**Data shown:**
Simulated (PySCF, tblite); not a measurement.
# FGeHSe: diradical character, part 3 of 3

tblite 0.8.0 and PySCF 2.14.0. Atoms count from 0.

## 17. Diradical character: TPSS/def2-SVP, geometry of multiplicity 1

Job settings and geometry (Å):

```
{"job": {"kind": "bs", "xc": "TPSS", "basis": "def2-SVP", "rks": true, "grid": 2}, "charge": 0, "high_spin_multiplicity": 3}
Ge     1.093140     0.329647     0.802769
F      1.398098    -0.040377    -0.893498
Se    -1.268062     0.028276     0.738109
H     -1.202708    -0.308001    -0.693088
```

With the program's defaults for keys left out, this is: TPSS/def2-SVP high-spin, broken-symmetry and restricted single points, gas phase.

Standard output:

**Brief:** Exactly repeat the lines above, from the opening line through the one with "With the program's", and include nothing else.

**Response area:**
Simulated (PySCF, tblite); not a measurement.
# FGeHSe: diradical character, part 3 of 3

tblite 0.8.0 and PySCF 2.14.0. Atoms count from 0.

## 17. Diradical character: TPSS/def2-SVP, geometry of multiplicity 1

Job settings and geometry (Å):

```
{"job": {"kind": "bs", "xc": "TPSS", "basis": "def2-SVP", "rks": true, "grid": 2}, "charge": 0, "high_spin_multiplicity": 3}
Ge     1.093140     0.329647     0.802769
F      1.398098    -0.040377    -0.893498
Se    -1.268062     0.028276     0.738109
H     -1.202708    -0.308001    -0.693088
```

With the program's defaults for keys left out, this is: TPSS/def2-SVP high-spin, broken-symmetry and restricted single points, gas phase.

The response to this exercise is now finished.